<<<<

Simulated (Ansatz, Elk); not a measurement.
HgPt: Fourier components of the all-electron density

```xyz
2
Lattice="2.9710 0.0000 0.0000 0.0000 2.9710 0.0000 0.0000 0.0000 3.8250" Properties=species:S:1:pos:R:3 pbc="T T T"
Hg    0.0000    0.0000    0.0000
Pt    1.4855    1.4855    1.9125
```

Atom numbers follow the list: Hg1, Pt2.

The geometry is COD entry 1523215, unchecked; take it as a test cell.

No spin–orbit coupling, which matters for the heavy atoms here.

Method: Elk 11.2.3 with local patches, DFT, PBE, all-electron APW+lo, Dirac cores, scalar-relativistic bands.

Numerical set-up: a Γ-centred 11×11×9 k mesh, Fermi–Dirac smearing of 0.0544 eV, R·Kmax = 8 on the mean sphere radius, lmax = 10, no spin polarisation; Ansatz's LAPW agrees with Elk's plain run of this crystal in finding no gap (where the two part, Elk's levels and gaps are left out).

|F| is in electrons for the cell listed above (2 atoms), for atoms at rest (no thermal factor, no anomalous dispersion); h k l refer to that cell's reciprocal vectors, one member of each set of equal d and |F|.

>>>>

Work request -
The entries above hold a line with "The geometry is" and a later line with "Method: Elk 11.2.3". Write out exactly those lines and all lines between, nothing more.

Exercise response -
The geometry is COD entry 1523215, unchecked; take it as a test cell.

No spin–orbit coupling, which matters for the heavy atoms here.

Method: Elk 11.2.3 with local patches, DFT, PBE, all-electron APW+lo, Dirac cores, scalar-relativistic bands.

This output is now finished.